I need the lines below from the one with "B. ScSi₂Cu₂" down to the one with "D. Sc₂Si₂Cu₃" reproduced exactly, both ends included, and nothing else.

▶ [Entries provided]:
--*--

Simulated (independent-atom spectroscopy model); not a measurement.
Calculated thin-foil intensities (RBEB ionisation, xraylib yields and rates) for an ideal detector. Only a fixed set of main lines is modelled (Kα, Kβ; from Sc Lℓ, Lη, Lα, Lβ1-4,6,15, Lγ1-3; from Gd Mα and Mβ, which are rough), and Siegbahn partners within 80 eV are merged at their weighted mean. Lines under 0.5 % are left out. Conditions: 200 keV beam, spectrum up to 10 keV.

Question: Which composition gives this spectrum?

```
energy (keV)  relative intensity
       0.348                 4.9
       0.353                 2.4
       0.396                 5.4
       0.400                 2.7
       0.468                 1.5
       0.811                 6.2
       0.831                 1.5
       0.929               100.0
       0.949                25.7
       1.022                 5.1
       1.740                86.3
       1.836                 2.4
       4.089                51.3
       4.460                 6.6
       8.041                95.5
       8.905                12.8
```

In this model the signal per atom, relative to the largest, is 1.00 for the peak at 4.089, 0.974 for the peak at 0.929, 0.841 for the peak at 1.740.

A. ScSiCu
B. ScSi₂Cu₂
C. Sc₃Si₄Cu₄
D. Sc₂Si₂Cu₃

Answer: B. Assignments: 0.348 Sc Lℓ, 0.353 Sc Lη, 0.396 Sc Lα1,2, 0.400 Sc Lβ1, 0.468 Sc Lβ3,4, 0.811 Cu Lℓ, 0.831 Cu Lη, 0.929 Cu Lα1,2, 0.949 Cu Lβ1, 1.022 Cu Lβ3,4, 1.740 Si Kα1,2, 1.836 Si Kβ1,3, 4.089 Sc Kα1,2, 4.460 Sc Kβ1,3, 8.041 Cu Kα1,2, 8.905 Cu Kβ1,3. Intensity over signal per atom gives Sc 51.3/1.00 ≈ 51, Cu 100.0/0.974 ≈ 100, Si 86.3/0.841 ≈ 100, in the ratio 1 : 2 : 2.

--*--

▶ [Solution]:
B. ScSi₂Cu₂
C. Sc₃Si₄Cu₄
D. Sc₂Si₂Cu₃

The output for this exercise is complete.